--- --- ---

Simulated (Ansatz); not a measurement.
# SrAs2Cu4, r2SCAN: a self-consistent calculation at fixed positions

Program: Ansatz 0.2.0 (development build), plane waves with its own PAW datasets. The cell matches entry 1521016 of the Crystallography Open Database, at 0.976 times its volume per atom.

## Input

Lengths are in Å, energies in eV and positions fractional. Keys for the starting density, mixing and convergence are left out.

--- --- ---

WORK ORDER
Reproduce the records in full, exactly as written.

EXPECTED ANSWER
Simulated (Ansatz); not a measurement.
# SrAs2Cu4, r2SCAN: a self-consistent calculation at fixed positions

Program: Ansatz 0.2.0 (development build), plane waves with its own PAW datasets. The cell matches entry 1521016 of the Crystallography Open Database, at 0.976 times its volume per atom.

## Input

Lengths are in Å, energies in eV and positions fractional. Keys for the starting density, mixing and convergence are left out.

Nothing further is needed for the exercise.